○ ○ ○ ○ ○ ○ ○

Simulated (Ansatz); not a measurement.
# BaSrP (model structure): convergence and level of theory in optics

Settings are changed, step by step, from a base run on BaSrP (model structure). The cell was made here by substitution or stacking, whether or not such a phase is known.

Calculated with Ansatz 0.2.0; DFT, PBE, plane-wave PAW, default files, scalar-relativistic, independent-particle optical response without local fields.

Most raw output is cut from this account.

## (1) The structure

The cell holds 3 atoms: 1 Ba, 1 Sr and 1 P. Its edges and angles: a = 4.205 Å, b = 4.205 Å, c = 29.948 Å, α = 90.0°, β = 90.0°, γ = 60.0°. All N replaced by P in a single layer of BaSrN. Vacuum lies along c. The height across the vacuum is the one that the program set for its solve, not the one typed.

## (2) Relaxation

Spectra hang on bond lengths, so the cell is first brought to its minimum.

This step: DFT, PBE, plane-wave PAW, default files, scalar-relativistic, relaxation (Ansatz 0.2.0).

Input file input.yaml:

○ ○ ○ ○ ○ ○ ○

■ **WORK TASK**: Only the lines above starting at the line that holds "Spectra hang on" and ending at the line that holds "This step: DFT, PBE, plane-wave" are to be repeated, exactly and in full.

■ **EXERCISE RESPONSE**:
Spectra hang on bond lengths, so the cell is first brought to its minimum.

This step: DFT, PBE, plane-wave PAW, default files, scalar-relativistic, relaxation (Ansatz 0.2.0).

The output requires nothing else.